[[ INPUT DATA open ]]

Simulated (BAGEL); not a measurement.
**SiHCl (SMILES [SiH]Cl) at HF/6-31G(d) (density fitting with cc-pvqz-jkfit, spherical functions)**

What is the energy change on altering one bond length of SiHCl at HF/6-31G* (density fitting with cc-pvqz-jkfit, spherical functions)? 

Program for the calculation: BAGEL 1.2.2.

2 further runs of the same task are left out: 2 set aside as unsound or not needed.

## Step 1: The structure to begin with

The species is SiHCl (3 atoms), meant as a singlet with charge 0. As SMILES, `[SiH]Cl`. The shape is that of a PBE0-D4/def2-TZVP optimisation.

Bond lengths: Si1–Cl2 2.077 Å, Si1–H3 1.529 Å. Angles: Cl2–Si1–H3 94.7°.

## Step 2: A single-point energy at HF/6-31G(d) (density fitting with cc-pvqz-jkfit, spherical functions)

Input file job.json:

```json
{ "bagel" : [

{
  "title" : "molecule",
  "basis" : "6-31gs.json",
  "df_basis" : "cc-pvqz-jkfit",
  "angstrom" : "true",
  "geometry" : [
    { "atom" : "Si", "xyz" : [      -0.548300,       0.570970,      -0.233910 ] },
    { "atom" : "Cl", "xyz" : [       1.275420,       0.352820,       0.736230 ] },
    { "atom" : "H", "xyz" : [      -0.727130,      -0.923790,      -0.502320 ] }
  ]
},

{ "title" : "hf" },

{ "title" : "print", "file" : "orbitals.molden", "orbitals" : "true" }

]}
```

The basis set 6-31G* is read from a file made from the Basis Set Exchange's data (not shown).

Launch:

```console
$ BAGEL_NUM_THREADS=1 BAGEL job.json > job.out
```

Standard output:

[[ INPUT DATA closed ]]

*WORK ITEM*
Starting at the first line of the material above, reproduce each line exactly up to and including the line with "## Step 1: The structure to begin with".

*TASK ANSWER*
Simulated (BAGEL); not a measurement.
**SiHCl (SMILES [SiH]Cl) at HF/6-31G(d) (density fitting with cc-pvqz-jkfit, spherical functions)**

What is the energy change on altering one bond length of SiHCl at HF/6-31G* (density fitting with cc-pvqz-jkfit, spherical functions)? 

Program for the calculation: BAGEL 1.2.2.

2 further runs of the same task are left out: 2 set aside as unsound or not needed.

## Step 1: The structure to begin with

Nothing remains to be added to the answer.